Please output each entry exactly as it appears.

## Dataset excerpts

=-=-=

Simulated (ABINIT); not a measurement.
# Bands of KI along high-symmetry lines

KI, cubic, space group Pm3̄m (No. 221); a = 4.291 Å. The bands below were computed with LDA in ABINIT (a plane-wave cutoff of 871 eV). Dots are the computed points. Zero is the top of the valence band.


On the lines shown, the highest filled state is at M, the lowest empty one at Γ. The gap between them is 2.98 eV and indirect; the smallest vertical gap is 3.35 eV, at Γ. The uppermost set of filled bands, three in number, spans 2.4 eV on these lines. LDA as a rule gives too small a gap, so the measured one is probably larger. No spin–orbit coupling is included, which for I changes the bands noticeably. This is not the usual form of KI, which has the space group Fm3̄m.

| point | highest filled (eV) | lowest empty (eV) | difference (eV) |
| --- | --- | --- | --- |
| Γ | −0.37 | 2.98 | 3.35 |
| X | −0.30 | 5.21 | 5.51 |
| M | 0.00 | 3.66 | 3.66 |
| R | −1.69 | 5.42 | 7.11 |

=-=-=

## Solution
Simulated (ABINIT); not a measurement.
# Bands of KI along high-symmetry lines

KI, cubic, space group Pm3̄m (No. 221); a = 4.291 Å. The bands below were computed with LDA in ABINIT (a plane-wave cutoff of 871 eV). Dots are the computed points. Zero is the top of the valence band.


On the lines shown, the highest filled state is at M, the lowest empty one at Γ. The gap between them is 2.98 eV and indirect; the smallest vertical gap is 3.35 eV, at Γ. The uppermost set of filled bands, three in number, spans 2.4 eV on these lines. LDA as a rule gives too small a gap, so the measured one is probably larger. No spin–orbit coupling is included, which for I changes the bands noticeably. This is not the usual form of KI, which has the space group Fm3̄m.

| point | highest filled (eV) | lowest empty (eV) | difference (eV) |
| --- | --- | --- | --- |
| Γ | −0.37 | 2.98 | 3.35 |
| X | −0.30 | 5.21 | 5.51 |
| M | 0.00 | 3.66 | 3.66 |
| R | −1.69 | 5.42 | 7.11 |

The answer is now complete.